WORK ORDER = Return only the lines running from the first line of the listing through the one with "Ansatz 0.2.0; DFT", unchanged.

────────

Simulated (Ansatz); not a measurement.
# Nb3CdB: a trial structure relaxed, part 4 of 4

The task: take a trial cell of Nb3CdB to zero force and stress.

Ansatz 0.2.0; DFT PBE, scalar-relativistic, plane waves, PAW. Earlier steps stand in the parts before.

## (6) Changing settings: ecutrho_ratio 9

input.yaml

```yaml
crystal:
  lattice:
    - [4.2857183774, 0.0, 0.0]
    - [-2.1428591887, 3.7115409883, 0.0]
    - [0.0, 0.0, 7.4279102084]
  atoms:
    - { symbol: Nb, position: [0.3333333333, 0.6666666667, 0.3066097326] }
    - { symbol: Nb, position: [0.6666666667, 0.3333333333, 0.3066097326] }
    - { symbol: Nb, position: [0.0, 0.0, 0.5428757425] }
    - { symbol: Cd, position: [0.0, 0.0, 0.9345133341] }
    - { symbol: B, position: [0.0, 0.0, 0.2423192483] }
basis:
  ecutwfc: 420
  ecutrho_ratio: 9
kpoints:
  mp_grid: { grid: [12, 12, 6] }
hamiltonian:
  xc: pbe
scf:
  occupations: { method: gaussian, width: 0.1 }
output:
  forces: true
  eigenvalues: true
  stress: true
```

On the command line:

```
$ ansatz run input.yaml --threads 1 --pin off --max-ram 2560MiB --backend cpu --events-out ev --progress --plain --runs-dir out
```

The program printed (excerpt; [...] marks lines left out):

────────

TASK RESPONSE =
Simulated (Ansatz); not a measurement.
# Nb3CdB: a trial structure relaxed, part 4 of 4

The task: take a trial cell of Nb3CdB to zero force and stress.

Ansatz 0.2.0; DFT PBE, scalar-relativistic, plane waves, PAW. Earlier steps stand in the parts before.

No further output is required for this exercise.